*** Begin section ***
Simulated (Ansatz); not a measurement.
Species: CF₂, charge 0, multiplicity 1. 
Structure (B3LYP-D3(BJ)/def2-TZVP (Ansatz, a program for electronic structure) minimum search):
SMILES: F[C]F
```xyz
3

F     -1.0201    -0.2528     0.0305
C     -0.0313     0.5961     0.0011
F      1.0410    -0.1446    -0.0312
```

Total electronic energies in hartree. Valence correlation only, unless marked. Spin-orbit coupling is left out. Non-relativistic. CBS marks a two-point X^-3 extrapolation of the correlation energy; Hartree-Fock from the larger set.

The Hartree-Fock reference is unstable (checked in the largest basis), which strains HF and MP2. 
*** End section ***

* **Assignment**
Among the records above, repeat exactly the line with "SMILES: F[C]F", the line with "Total electronic energies", and every line in between, and only those.

* **Expected answer**
SMILES: F[C]F
```xyz
3

F     -1.0201    -0.2528     0.0305
C     -0.0313     0.5961     0.0011
F      1.0410    -0.1446    -0.0312
```

Total electronic energies in hartree. Valence correlation only, unless marked. Spin-orbit coupling is left out. Non-relativistic. CBS marks a two-point X^-3 extrapolation of the correlation energy; Hartree-Fock from the larger set.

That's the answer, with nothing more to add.